Action item: Starting at the top of the entries, restate word for word each line up to and including the one with "Each atom starts".

** Opening Source information block **
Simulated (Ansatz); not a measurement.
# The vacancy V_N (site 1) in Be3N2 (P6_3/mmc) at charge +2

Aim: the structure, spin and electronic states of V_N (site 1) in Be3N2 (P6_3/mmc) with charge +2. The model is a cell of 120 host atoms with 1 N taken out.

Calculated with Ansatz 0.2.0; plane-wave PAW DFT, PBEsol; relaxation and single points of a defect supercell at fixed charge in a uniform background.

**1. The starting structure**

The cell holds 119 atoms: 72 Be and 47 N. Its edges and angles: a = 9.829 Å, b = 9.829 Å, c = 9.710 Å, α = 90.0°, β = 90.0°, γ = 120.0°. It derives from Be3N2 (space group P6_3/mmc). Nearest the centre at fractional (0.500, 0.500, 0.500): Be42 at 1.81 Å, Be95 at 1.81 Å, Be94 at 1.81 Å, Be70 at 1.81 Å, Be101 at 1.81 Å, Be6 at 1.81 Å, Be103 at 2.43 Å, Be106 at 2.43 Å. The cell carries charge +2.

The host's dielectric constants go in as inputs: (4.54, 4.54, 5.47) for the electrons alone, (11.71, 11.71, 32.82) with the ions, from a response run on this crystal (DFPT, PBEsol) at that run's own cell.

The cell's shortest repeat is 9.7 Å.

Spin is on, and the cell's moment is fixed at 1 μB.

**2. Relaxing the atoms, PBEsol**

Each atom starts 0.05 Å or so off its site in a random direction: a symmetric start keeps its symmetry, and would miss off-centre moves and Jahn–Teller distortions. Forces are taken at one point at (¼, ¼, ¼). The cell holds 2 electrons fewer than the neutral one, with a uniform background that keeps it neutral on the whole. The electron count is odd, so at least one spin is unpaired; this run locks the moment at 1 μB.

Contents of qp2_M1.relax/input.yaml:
** Closing Source information block **

Reply:
Simulated (Ansatz); not a measurement.
# The vacancy V_N (site 1) in Be3N2 (P6_3/mmc) at charge +2

Aim: the structure, spin and electronic states of V_N (site 1) in Be3N2 (P6_3/mmc) with charge +2. The model is a cell of 120 host atoms with 1 N taken out.

Calculated with Ansatz 0.2.0; plane-wave PAW DFT, PBEsol; relaxation and single points of a defect supercell at fixed charge in a uniform background.

**1. The starting structure**

The cell holds 119 atoms: 72 Be and 47 N. Its edges and angles: a = 9.829 Å, b = 9.829 Å, c = 9.710 Å, α = 90.0°, β = 90.0°, γ = 120.0°. It derives from Be3N2 (space group P6_3/mmc). Nearest the centre at fractional (0.500, 0.500, 0.500): Be42 at 1.81 Å, Be95 at 1.81 Å, Be94 at 1.81 Å, Be70 at 1.81 Å, Be101 at 1.81 Å, Be6 at 1.81 Å, Be103 at 2.43 Å, Be106 at 2.43 Å. The cell carries charge +2.

The host's dielectric constants go in as inputs: (4.54, 4.54, 5.47) for the electrons alone, (11.71, 11.71, 32.82) with the ions, from a response run on this crystal (DFPT, PBEsol) at that run's own cell.

The cell's shortest repeat is 9.7 Å.

Spin is on, and the cell's moment is fixed at 1 μB.

**2. Relaxing the atoms, PBEsol**

Each atom starts 0.05 Å or so off its site in a random direction: a symmetric start keeps its symmetry, and would miss off-centre moves and Jahn–Teller distortions. Forces are taken at one point at (¼, ¼, ¼). The cell holds 2 electrons fewer than the neutral one, with a uniform background that keeps it neutral on the whole. The electron count is odd, so at least one spin is unpaired; this run locks the moment at 1 μB.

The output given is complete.